**ENTRIES SHOWN**
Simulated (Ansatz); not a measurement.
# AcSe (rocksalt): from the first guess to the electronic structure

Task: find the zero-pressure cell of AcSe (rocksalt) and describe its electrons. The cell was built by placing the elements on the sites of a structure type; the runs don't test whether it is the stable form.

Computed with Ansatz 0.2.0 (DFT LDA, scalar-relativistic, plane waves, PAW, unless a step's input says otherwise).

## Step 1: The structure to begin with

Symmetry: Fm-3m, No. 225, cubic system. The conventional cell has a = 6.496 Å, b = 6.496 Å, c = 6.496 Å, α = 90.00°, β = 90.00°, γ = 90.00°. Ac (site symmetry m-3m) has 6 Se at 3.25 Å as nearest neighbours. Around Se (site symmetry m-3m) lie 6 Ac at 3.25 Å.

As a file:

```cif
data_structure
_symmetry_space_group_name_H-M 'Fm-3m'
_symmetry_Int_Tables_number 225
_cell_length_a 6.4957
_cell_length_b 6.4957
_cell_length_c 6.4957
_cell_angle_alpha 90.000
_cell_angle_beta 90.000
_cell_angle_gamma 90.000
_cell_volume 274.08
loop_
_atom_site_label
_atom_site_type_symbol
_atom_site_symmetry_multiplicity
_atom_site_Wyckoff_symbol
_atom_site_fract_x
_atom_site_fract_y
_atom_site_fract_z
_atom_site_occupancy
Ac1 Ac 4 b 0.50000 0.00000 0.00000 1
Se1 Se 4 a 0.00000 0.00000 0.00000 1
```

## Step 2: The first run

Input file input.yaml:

**WORK TASK**
Beginning at the first line of the records, give again each line exactly as written, ending with the line that contains "# AcSe (rocksalt): from".

**ANSWER AREA**
Simulated (Ansatz); not a measurement.
# AcSe (rocksalt): from the first guess to the electronic structure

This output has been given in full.